### Brief
Return the listing below word for word.

[Supplied information — start]

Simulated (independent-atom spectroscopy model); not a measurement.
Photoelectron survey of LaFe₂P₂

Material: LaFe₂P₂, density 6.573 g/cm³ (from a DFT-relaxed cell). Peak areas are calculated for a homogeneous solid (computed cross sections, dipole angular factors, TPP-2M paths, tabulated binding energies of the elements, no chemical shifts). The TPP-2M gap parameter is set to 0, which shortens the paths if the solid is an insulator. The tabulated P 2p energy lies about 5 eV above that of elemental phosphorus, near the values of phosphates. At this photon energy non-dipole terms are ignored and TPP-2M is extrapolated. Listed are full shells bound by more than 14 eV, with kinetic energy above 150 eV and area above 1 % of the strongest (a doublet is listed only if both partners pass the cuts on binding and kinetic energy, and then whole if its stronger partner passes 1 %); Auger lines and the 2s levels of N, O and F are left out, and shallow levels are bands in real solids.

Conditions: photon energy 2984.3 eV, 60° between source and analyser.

[Supplied information — finish]

### Your response
Simulated (independent-atom spectroscopy model); not a measurement.
Photoelectron survey of LaFe₂P₂

Material: LaFe₂P₂, density 6.573 g/cm³ (from a DFT-relaxed cell). Peak areas are calculated for a homogeneous solid (computed cross sections, dipole angular factors, TPP-2M paths, tabulated binding energies of the elements, no chemical shifts). The TPP-2M gap parameter is set to 0, which shortens the paths if the solid is an insulator. The tabulated P 2p energy lies about 5 eV above that of elemental phosphorus, near the values of phosphates. At this photon energy non-dipole terms are ignored and TPP-2M is extrapolated. Listed are full shells bound by more than 14 eV, with kinetic energy above 150 eV and area above 1 % of the strongest (a doublet is listed only if both partners pass the cuts on binding and kinetic energy, and then whole if its stronger partner passes 1 %); Auger lines and the 2s levels of N, O and F are left out, and shallow levels are bands in real solids.

Conditions: photon energy 2984.3 eV, 60° between source and analyser.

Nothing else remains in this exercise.